■ **Extracted data**:
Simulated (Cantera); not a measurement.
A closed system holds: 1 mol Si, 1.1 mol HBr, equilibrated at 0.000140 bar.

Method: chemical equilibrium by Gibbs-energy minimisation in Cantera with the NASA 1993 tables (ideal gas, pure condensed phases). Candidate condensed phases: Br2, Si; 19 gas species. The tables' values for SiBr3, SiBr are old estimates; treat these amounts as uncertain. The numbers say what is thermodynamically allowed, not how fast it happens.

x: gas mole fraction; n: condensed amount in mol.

■ **Work order**: Beginning with the first line of the records above, reproduce each line exactly, ending at the line that contains "Method: chemical equilibrium", and leave out everything else.

■ **Exercise response**:
Simulated (Cantera); not a measurement.
A closed system holds: 1 mol Si, 1.1 mol HBr, equilibrated at 0.000140 bar.

Method: chemical equilibrium by Gibbs-energy minimisation in Cantera with the NASA 1993 tables (ideal gas, pure condensed phases). Candidate condensed phases: Br2, Si; 19 gas species. The tables' values for SiBr3, SiBr are old estimates; treat these amounts as uncertain. The numbers say what is thermodynamically allowed, not how fast it happens.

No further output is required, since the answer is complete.